Extract, without alteration, each line from the start of the listing to the line bearing "VASP's potentials were".

─── INFORMATION GIVEN ───
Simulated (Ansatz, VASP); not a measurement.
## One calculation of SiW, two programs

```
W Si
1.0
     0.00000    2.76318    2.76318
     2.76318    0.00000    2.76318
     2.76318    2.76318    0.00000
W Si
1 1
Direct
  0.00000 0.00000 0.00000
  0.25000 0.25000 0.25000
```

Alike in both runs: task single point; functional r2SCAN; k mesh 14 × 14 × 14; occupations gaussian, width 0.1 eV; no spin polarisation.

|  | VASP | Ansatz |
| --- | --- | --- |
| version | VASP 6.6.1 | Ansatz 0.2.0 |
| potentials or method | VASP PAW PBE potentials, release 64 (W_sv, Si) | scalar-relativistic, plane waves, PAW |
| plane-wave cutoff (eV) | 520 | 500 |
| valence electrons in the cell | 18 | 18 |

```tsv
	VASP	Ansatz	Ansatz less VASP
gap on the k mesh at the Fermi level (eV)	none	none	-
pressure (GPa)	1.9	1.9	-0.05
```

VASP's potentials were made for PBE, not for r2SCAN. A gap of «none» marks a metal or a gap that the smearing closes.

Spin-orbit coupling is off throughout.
───

● **ANSWER SECTION**:
Simulated (Ansatz, VASP); not a measurement.
## One calculation of SiW, two programs

```
W Si
1.0
     0.00000    2.76318    2.76318
     2.76318    0.00000    2.76318
     2.76318    2.76318    0.00000
W Si
1 1
Direct
  0.00000 0.00000 0.00000
  0.25000 0.25000 0.25000
```

Alike in both runs: task single point; functional r2SCAN; k mesh 14 × 14 × 14; occupations gaussian, width 0.1 eV; no spin polarisation.

|  | VASP | Ansatz |
| --- | --- | --- |
| version | VASP 6.6.1 | Ansatz 0.2.0 |
| potentials or method | VASP PAW PBE potentials, release 64 (W_sv, Si) | scalar-relativistic, plane waves, PAW |
| plane-wave cutoff (eV) | 520 | 500 |
| valence electrons in the cell | 18 | 18 |

```tsv
	VASP	Ansatz	Ansatz less VASP
gap on the k mesh at the Fermi level (eV)	none	none	-
pressure (GPa)	1.9	1.9	-0.05
```

VASP's potentials were made for PBE, not for r2SCAN. A gap of «none» marks a metal or a gap that the smearing closes.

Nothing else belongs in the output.